ACTION ITEM -> Go through the following data and transcribe exactly the stretch of lines from the one holding "Relaxed with r²SCAN." to the one holding "Problem. Map the", both included.

----------------

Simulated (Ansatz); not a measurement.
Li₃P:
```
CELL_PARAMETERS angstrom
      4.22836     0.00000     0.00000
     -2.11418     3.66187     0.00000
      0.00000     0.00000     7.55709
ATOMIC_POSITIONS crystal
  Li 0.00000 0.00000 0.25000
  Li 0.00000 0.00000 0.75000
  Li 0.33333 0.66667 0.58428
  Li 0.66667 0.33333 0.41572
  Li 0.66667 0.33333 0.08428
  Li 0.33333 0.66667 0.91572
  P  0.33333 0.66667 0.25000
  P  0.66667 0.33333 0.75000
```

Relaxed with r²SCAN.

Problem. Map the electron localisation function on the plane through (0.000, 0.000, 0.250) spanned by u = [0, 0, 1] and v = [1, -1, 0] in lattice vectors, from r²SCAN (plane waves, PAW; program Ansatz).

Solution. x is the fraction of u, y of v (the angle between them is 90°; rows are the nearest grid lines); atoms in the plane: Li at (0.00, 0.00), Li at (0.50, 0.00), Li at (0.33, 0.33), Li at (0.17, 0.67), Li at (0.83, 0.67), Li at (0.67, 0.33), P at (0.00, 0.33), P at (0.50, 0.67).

----------------

RESULT ->
Relaxed with r²SCAN.

Problem. Map the electron localisation function on the plane through (0.000, 0.000, 0.250) spanned by u = [0, 0, 1] and v = [1, -1, 0] in lattice vectors, from r²SCAN (plane waves, PAW; program Ansatz).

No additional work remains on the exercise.